▶ ACTION ITEM
Would you please transcribe, exactly as written, the lines of the entries below starting at the one that holds "- Free energy: -85191.7861" and ending at the one that holds "- k-points at the start of the run: 12", both included?

════════════════
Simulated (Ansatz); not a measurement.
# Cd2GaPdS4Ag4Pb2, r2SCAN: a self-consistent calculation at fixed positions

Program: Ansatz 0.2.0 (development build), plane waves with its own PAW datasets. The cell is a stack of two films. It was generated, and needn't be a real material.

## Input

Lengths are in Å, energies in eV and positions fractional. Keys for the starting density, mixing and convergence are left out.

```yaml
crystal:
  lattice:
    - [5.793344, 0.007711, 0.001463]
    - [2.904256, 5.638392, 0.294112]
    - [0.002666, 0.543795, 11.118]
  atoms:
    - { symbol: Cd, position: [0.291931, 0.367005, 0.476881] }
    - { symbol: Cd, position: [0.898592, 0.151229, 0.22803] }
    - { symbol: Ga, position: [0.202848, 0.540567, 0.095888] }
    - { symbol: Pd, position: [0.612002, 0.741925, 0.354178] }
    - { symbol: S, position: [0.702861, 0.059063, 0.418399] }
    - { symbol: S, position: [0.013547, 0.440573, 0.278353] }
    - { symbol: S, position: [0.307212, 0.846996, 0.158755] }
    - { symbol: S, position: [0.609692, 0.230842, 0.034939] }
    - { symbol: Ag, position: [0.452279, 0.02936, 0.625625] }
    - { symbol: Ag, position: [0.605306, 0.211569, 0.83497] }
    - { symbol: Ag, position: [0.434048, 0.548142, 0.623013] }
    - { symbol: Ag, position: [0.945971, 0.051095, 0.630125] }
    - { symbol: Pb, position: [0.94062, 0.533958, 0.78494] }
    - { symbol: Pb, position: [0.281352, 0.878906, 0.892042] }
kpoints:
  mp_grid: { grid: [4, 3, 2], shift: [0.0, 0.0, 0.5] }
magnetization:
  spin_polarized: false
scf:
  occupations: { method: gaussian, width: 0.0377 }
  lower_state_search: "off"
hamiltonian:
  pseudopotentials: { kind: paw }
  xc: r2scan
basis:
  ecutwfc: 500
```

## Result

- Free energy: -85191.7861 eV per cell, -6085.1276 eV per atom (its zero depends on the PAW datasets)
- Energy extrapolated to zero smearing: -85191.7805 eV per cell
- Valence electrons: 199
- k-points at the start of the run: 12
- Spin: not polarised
════════════════

▶ TASK ANSWER
- Free energy: -85191.7861 eV per cell, -6085.1276 eV per atom (its zero depends on the PAW datasets)
- Energy extrapolated to zero smearing: -85191.7805 eV per cell
- Valence electrons: 199
- k-points at the start of the run: 12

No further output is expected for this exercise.